**ASSIGNMENT**
Everything from the first line of the material below through the line containing "The relaxed structure" must be retyped exactly, and nothing past it.

**ENTRIES PROVIDED**
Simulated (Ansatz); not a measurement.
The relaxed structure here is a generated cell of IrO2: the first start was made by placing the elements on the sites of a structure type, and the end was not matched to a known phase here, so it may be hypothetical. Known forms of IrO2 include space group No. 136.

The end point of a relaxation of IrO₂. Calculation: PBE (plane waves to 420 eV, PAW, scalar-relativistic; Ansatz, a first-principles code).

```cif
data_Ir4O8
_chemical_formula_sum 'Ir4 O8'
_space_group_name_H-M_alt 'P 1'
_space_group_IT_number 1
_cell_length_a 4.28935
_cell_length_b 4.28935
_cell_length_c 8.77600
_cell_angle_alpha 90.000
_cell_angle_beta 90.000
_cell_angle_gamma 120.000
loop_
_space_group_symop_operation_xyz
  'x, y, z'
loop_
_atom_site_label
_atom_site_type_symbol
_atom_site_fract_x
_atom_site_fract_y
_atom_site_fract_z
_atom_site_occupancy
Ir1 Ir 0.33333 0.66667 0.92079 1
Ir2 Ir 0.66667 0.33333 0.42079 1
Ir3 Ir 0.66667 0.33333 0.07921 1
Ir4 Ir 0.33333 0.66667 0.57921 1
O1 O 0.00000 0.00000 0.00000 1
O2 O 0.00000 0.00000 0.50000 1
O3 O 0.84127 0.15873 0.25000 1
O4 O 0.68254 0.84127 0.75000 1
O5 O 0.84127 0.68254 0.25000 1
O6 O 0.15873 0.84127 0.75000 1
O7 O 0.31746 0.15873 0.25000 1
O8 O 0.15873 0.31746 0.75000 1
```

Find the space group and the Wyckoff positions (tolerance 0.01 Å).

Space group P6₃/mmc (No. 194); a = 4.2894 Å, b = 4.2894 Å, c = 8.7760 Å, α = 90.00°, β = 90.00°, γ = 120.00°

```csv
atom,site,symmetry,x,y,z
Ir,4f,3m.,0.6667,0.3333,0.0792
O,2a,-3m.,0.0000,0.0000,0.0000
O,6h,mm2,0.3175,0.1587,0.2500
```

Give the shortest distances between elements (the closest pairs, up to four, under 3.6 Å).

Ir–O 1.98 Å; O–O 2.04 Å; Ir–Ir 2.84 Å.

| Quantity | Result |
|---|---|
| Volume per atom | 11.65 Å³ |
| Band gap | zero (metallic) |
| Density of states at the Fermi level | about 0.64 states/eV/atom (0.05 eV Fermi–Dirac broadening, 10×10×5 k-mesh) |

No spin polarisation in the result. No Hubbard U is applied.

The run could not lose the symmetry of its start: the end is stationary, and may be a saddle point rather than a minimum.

**YOUR RESPONSE**
Simulated (Ansatz); not a measurement.
The relaxed structure here is a generated cell of IrO2: the first start was made by placing the elements on the sites of a structure type, and the end was not matched to a known phase here, so it may be hypothetical. Known forms of IrO2 include space group No. 136.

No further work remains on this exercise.